►

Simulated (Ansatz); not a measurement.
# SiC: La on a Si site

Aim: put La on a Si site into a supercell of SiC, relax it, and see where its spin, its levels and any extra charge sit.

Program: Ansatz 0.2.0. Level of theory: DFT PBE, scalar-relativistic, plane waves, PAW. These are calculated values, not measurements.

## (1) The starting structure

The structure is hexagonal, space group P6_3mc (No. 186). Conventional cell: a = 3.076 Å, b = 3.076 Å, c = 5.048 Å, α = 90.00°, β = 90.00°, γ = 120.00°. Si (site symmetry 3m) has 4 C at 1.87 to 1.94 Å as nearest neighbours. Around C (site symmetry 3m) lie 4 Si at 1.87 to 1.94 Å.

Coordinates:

◄

■ ACTIVITY
Your answer must be the records above, repeated exactly.

■ WRITTEN REPLY
Simulated (Ansatz); not a measurement.
# SiC: La on a Si site

Aim: put La on a Si site into a supercell of SiC, relax it, and see where its spin, its levels and any extra charge sit.

Program: Ansatz 0.2.0. Level of theory: DFT PBE, scalar-relativistic, plane waves, PAW. These are calculated values, not measurements.

## (1) The starting structure

The structure is hexagonal, space group P6_3mc (No. 186). Conventional cell: a = 3.076 Å, b = 3.076 Å, c = 5.048 Å, α = 90.00°, β = 90.00°, γ = 120.00°. Si (site symmetry 3m) has 4 C at 1.87 to 1.94 Å as nearest neighbours. Around C (site symmetry 3m) lie 4 Si at 1.87 to 1.94 Å.

Coordinates:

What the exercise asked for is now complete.